Records shown:

>>>>

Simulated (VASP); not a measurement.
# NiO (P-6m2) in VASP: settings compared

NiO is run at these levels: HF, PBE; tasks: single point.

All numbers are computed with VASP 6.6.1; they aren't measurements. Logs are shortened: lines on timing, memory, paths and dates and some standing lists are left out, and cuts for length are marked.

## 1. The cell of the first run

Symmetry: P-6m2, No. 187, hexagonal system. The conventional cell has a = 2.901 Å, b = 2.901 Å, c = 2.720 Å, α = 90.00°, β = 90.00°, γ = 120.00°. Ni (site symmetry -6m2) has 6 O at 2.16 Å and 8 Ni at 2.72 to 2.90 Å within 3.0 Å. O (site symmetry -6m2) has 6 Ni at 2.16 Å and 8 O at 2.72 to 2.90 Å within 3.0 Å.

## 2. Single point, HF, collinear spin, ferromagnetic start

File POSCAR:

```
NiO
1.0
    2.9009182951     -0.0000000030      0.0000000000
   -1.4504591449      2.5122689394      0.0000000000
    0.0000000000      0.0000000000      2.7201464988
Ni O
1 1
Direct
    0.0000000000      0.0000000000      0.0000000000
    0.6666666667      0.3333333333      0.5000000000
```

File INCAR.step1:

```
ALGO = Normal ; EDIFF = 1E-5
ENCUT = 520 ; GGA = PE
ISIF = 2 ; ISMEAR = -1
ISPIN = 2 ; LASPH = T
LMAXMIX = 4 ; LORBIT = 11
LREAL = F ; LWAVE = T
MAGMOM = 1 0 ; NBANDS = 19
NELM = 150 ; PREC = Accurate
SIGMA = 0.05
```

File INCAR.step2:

<<<<

Exercise:
Every record above must be printed again exactly.

Written response:
Simulated (VASP); not a measurement.
# NiO (P-6m2) in VASP: settings compared

NiO is run at these levels: HF, PBE; tasks: single point.

All numbers are computed with VASP 6.6.1; they aren't measurements. Logs are shortened: lines on timing, memory, paths and dates and some standing lists are left out, and cuts for length are marked.

## 1. The cell of the first run

Symmetry: P-6m2, No. 187, hexagonal system. The conventional cell has a = 2.901 Å, b = 2.901 Å, c = 2.720 Å, α = 90.00°, β = 90.00°, γ = 120.00°. Ni (site symmetry -6m2) has 6 O at 2.16 Å and 8 Ni at 2.72 to 2.90 Å within 3.0 Å. O (site symmetry -6m2) has 6 Ni at 2.16 Å and 8 O at 2.72 to 2.90 Å within 3.0 Å.

## 2. Single point, HF, collinear spin, ferromagnetic start

File POSCAR:

```
NiO
1.0
    2.9009182951     -0.0000000030      0.0000000000
   -1.4504591449      2.5122689394      0.0000000000
    0.0000000000      0.0000000000      2.7201464988
Ni O
1 1
Direct
    0.0000000000      0.0000000000      0.0000000000
    0.6666666667      0.3333333333      0.5000000000
```

File INCAR.step1:

```
ALGO = Normal ; EDIFF = 1E-5
ENCUT = 520 ; GGA = PE
ISIF = 2 ; ISMEAR = -1
ISPIN = 2 ; LASPH = T
LMAXMIX = 4 ; LORBIT = 11
LREAL = F ; LWAVE = T
MAGMOM = 1 0 ; NBANDS = 19
NELM = 150 ; PREC = Accurate
SIGMA = 0.05
```

File INCAR.step2:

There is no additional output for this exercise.